[Data extracts Boundary: Start]

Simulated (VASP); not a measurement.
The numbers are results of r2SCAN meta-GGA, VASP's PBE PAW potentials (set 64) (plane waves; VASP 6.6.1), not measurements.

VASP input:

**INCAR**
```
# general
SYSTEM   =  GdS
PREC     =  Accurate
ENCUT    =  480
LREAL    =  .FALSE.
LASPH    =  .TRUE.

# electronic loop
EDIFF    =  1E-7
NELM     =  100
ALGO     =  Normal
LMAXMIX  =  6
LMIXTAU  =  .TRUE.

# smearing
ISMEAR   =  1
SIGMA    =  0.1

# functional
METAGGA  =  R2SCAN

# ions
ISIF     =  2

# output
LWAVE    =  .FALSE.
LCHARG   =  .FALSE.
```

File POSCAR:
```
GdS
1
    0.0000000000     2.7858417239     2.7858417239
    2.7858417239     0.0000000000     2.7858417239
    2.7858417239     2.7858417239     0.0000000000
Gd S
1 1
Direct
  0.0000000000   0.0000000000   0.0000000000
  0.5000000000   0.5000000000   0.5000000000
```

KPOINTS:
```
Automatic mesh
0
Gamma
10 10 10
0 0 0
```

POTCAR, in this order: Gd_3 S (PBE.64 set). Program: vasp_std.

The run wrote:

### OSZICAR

[Data extracts Boundary: End]

Everything in the listing above needs to be copied exactly.

Simulated (VASP); not a measurement.
The numbers are results of r2SCAN meta-GGA, VASP's PBE PAW potentials (set 64) (plane waves; VASP 6.6.1), not measurements.

VASP input:

**INCAR**
```
# general
SYSTEM   =  GdS
PREC     =  Accurate
ENCUT    =  480
LREAL    =  .FALSE.
LASPH    =  .TRUE.

# electronic loop
EDIFF    =  1E-7
NELM     =  100
ALGO     =  Normal
LMAXMIX  =  6
LMIXTAU  =  .TRUE.

# smearing
ISMEAR   =  1
SIGMA    =  0.1

# functional
METAGGA  =  R2SCAN

# ions
ISIF     =  2

# output
LWAVE    =  .FALSE.
LCHARG   =  .FALSE.
```

File POSCAR:
```
GdS
1
    0.0000000000     2.7858417239     2.7858417239
    2.7858417239     0.0000000000     2.7858417239
    2.7858417239     2.7858417239     0.0000000000
Gd S
1 1
Direct
  0.0000000000   0.0000000000   0.0000000000
  0.5000000000   0.5000000000   0.5000000000
```

KPOINTS:
```
Automatic mesh
0
Gamma
10 10 10
0 0 0
```

POTCAR, in this order: Gd_3 S (PBE.64 set). Program: vasp_std.

The run wrote:

### OSZICAR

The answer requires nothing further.